=== REQUIREMENT ===
Copy the whole listing below exactly.

=== MATERIAL SUPPLIED ===
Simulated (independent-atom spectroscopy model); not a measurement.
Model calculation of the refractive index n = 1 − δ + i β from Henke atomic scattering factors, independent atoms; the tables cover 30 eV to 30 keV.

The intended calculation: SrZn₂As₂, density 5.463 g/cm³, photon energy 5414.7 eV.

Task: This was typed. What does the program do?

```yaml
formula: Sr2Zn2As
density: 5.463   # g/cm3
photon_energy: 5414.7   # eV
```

=== PROBLEM SOLUTION ===
Simulated (independent-atom spectroscopy model); not a measurement.
Model calculation of the refractive index n = 1 − δ + i β from Henke atomic scattering factors, independent atoms; the tables cover 30 eV to 30 keV.

The intended calculation: SrZn₂As₂, density 5.463 g/cm³, photon energy 5414.7 eV.

Task: This was typed. What does the program do?

```yaml
formula: Sr2Zn2As
density: 5.463   # g/cm3
photon_energy: 5414.7   # eV
```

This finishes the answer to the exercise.